━━━━━━━━━━━━━━━━

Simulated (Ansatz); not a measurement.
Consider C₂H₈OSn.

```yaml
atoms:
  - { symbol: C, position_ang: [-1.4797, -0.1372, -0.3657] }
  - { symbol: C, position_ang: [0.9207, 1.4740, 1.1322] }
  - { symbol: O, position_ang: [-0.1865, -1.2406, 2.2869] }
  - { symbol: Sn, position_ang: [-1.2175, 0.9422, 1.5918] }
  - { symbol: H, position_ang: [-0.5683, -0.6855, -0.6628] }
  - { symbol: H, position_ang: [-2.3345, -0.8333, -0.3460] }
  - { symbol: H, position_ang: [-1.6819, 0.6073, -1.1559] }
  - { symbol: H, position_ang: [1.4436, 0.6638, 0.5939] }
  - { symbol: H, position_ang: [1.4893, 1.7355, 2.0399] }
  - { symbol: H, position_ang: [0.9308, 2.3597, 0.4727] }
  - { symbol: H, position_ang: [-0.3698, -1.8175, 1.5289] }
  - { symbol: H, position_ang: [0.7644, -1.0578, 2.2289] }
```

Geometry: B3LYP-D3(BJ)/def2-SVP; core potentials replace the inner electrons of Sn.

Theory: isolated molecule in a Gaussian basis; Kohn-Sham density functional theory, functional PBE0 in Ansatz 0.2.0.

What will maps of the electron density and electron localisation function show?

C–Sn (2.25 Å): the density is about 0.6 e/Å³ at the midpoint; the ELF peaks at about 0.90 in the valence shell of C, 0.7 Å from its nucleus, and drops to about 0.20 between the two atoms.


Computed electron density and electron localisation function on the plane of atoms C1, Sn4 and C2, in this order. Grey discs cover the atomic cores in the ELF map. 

━━━━━━━━━━━━━━━━

**Exercise:** Using the listing above, print every entry verbatim.

**Written answer:**
Simulated (Ansatz); not a measurement.
Consider C₂H₈OSn.

```yaml
atoms:
  - { symbol: C, position_ang: [-1.4797, -0.1372, -0.3657] }
  - { symbol: C, position_ang: [0.9207, 1.4740, 1.1322] }
  - { symbol: O, position_ang: [-0.1865, -1.2406, 2.2869] }
  - { symbol: Sn, position_ang: [-1.2175, 0.9422, 1.5918] }
  - { symbol: H, position_ang: [-0.5683, -0.6855, -0.6628] }
  - { symbol: H, position_ang: [-2.3345, -0.8333, -0.3460] }
  - { symbol: H, position_ang: [-1.6819, 0.6073, -1.1559] }
  - { symbol: H, position_ang: [1.4436, 0.6638, 0.5939] }
  - { symbol: H, position_ang: [1.4893, 1.7355, 2.0399] }
  - { symbol: H, position_ang: [0.9308, 2.3597, 0.4727] }
  - { symbol: H, position_ang: [-0.3698, -1.8175, 1.5289] }
  - { symbol: H, position_ang: [0.7644, -1.0578, 2.2289] }
```

Geometry: B3LYP-D3(BJ)/def2-SVP; core potentials replace the inner electrons of Sn.

Theory: isolated molecule in a Gaussian basis; Kohn-Sham density functional theory, functional PBE0 in Ansatz 0.2.0.

What will maps of the electron density and electron localisation function show?

C–Sn (2.25 Å): the density is about 0.6 e/Å³ at the midpoint; the ELF peaks at about 0.90 in the valence shell of C, 0.7 Å from its nucleus, and drops to about 0.20 between the two atoms.


Computed electron density and electron localisation function on the plane of atoms C1, Sn4 and C2, in this order. Grey discs cover the atomic cores in the ELF map. 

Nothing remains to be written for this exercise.